- _Requirement_
Your answer should be the lines from the start of the records through the line with "What the run is for: stress.", copied word for word.

- _Entries provided_
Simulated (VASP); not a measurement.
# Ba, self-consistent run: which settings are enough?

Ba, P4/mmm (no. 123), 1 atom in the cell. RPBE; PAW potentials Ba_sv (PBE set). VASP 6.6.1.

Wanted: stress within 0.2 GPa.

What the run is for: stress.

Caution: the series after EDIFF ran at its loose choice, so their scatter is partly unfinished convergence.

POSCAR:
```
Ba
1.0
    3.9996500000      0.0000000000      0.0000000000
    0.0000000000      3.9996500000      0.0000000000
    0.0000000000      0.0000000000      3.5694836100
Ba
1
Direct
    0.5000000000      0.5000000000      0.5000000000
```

- _Task answer_
Simulated (VASP); not a measurement.
# Ba, self-consistent run: which settings are enough?

Ba, P4/mmm (no. 123), 1 atom in the cell. RPBE; PAW potentials Ba_sv (PBE set). VASP 6.6.1.

Wanted: stress within 0.2 GPa.

What the run is for: stress.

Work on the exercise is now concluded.